■ RECORDS PROVIDED ■
· · ·

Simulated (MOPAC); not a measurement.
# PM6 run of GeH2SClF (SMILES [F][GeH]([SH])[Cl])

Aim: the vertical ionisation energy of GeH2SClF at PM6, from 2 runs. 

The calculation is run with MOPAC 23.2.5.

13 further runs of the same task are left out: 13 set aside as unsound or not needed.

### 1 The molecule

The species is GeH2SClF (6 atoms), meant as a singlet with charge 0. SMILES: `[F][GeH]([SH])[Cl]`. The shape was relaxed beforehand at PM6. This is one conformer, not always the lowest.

· · ·

■ REQUIREMENT ■
Write the complete data out, exactly as above.

■ TASK OUTPUT ■
Simulated (MOPAC); not a measurement.
# PM6 run of GeH2SClF (SMILES [F][GeH]([SH])[Cl])

Aim: the vertical ionisation energy of GeH2SClF at PM6, from 2 runs. 

The calculation is run with MOPAC 23.2.5.

13 further runs of the same task are left out: 13 set aside as unsound or not needed.

### 1 The molecule

The species is GeH2SClF (6 atoms), meant as a singlet with charge 0. SMILES: `[F][GeH]([SH])[Cl]`. The shape was relaxed beforehand at PM6. This is one conformer, not always the lowest.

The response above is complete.